▶ **Assignment**
Exactly as they appear, copy the lines from the start of the entries below to the line containing "# Mg4Ti4O12, PBE", both ends included.

▶ **Recorded information**
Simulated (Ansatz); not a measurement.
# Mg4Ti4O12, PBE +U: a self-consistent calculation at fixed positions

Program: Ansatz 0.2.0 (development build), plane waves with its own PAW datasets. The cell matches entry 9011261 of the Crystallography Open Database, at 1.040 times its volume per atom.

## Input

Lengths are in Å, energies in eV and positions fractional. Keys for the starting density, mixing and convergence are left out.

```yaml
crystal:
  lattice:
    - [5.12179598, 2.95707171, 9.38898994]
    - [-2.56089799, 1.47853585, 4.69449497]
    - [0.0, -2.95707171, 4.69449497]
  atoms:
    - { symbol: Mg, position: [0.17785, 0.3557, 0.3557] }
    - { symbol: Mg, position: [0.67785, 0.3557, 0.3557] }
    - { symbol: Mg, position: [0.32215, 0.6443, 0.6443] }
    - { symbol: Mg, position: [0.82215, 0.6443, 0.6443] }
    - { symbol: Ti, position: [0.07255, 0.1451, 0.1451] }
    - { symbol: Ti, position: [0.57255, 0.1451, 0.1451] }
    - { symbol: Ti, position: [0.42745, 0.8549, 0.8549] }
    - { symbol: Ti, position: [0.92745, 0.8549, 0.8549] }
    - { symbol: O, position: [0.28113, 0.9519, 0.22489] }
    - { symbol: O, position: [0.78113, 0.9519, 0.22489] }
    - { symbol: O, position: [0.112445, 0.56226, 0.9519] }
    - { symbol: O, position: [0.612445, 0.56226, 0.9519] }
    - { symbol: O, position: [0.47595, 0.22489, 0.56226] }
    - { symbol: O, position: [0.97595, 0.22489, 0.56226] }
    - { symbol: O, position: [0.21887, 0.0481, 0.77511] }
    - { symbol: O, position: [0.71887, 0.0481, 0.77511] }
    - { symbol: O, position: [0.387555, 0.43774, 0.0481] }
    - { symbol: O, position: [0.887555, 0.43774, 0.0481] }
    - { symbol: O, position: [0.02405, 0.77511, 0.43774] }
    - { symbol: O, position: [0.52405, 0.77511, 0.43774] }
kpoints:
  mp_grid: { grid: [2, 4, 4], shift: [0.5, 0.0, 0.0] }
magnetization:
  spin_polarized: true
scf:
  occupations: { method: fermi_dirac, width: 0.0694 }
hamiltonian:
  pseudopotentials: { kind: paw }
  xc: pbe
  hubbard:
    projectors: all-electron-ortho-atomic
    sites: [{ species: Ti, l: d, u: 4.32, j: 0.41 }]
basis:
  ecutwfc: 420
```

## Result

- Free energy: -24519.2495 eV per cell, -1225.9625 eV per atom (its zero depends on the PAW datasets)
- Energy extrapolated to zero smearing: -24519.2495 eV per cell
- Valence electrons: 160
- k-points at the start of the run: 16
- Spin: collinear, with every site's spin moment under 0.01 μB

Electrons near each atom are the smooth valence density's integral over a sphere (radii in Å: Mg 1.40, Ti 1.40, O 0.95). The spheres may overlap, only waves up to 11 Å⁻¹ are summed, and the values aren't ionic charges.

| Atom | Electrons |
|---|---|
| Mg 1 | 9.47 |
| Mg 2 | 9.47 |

▶ **Exercise solution**
Simulated (Ansatz); not a measurement.
# Mg4Ti4O12, PBE +U: a self-consistent calculation at fixed positions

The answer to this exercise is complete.